# Work task
Transcribe, verbatim, every line from the start of the entries through the line that contains "These are results"; include both boundary lines and omit all others.

# Information provided
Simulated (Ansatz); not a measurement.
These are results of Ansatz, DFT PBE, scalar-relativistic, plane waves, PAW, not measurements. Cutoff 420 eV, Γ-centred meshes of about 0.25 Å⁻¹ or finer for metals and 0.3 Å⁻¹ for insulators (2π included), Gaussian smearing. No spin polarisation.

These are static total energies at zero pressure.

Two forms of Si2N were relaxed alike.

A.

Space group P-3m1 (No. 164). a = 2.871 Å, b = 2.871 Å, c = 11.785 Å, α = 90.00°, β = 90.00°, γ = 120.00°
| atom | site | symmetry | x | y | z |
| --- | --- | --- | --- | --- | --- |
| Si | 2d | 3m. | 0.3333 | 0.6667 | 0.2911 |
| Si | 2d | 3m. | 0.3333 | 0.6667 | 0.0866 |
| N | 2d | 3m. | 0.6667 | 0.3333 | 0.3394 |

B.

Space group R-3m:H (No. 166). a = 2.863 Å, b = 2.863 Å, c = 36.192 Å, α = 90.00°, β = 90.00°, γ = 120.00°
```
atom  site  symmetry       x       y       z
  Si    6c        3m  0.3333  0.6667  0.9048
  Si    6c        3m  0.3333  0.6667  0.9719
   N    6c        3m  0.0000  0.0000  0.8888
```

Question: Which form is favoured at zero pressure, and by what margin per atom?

# Result
Simulated (Ansatz); not a measurement.
These are results of Ansatz, DFT PBE, scalar-relativistic, plane waves, PAW, not measurements. Cutoff 420 eV, Γ-centred meshes of about 0.25 Å⁻¹ or finer for metals and 0.3 Å⁻¹ for insulators (2π included), Gaussian smearing. No spin polarisation.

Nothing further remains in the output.